**Extracted data**
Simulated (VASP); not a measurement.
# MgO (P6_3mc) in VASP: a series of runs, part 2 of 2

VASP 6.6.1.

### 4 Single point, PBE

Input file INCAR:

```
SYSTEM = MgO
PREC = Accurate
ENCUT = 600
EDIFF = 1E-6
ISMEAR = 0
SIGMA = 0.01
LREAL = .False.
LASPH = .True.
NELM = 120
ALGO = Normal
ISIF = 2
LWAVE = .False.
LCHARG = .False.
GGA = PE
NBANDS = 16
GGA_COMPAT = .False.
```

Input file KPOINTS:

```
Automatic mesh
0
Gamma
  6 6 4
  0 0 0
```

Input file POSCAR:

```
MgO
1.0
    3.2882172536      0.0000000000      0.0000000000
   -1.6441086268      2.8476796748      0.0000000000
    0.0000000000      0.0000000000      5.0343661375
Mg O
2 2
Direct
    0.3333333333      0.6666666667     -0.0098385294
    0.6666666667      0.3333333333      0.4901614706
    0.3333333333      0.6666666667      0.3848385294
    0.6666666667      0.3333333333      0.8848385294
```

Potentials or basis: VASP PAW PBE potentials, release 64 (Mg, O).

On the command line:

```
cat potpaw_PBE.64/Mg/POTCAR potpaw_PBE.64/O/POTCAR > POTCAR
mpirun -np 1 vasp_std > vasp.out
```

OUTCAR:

**Work task**
Please restate every record above word for word.

**Exercise result**
Simulated (VASP); not a measurement.
# MgO (P6_3mc) in VASP: a series of runs, part 2 of 2

VASP 6.6.1.

### 4 Single point, PBE

Input file INCAR:

```
SYSTEM = MgO
PREC = Accurate
ENCUT = 600
EDIFF = 1E-6
ISMEAR = 0
SIGMA = 0.01
LREAL = .False.
LASPH = .True.
NELM = 120
ALGO = Normal
ISIF = 2
LWAVE = .False.
LCHARG = .False.
GGA = PE
NBANDS = 16
GGA_COMPAT = .False.
```

Input file KPOINTS:

```
Automatic mesh
0
Gamma
  6 6 4
  0 0 0
```

Input file POSCAR:

```
MgO
1.0
    3.2882172536      0.0000000000      0.0000000000
   -1.6441086268      2.8476796748      0.0000000000
    0.0000000000      0.0000000000      5.0343661375
Mg O
2 2
Direct
    0.3333333333      0.6666666667     -0.0098385294
    0.6666666667      0.3333333333      0.4901614706
    0.3333333333      0.6666666667      0.3848385294
    0.6666666667      0.3333333333      0.8848385294
```

Potentials or basis: VASP PAW PBE potentials, release 64 (Mg, O).

On the command line:

```
cat potpaw_PBE.64/Mg/POTCAR potpaw_PBE.64/O/POTCAR > POTCAR
mpirun -np 1 vasp_std > vasp.out
```

OUTCAR:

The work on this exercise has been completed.